For the data below, give again exactly the lines from the one containing "²⁷Al: I = 5/2, Q" through the one containing "0.02 | 0.259 |", both ends included, and no others.

ENTRIES SHOWN Block Start

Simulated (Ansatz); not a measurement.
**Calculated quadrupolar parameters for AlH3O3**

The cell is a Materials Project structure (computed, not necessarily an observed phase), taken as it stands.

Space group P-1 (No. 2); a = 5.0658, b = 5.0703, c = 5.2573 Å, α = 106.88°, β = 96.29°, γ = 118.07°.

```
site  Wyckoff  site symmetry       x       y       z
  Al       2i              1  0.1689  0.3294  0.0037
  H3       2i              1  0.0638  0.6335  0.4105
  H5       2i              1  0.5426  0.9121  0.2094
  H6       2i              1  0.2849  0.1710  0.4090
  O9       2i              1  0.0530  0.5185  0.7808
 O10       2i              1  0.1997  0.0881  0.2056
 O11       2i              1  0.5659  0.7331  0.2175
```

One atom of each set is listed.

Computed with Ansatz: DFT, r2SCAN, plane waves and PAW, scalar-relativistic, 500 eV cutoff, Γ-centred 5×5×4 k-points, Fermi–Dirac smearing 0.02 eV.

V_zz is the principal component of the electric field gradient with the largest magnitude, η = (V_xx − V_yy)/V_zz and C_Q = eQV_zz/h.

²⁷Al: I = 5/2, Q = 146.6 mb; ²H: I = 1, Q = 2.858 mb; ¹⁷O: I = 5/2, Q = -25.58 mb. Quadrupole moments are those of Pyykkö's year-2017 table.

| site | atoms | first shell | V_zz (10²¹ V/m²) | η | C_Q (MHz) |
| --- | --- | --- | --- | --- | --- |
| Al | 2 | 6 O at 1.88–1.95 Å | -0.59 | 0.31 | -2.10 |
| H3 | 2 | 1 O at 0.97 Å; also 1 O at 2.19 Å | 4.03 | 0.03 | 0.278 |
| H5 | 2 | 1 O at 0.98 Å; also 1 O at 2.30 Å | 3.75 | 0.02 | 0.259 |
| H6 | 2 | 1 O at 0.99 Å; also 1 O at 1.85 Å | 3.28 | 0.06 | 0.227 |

ENTRIES SHOWN Block End

RESULT:
²⁷Al: I = 5/2, Q = 146.6 mb; ²H: I = 1, Q = 2.858 mb; ¹⁷O: I = 5/2, Q = -25.58 mb. Quadrupole moments are those of Pyykkö's year-2017 table.

| site | atoms | first shell | V_zz (10²¹ V/m²) | η | C_Q (MHz) |
| --- | --- | --- | --- | --- | --- |
| Al | 2 | 6 O at 1.88–1.95 Å | -0.59 | 0.31 | -2.10 |
| H3 | 2 | 1 O at 0.97 Å; also 1 O at 2.19 Å | 4.03 | 0.03 | 0.278 |
| H5 | 2 | 1 O at 0.98 Å; also 1 O at 2.30 Å | 3.75 | 0.02 | 0.259 |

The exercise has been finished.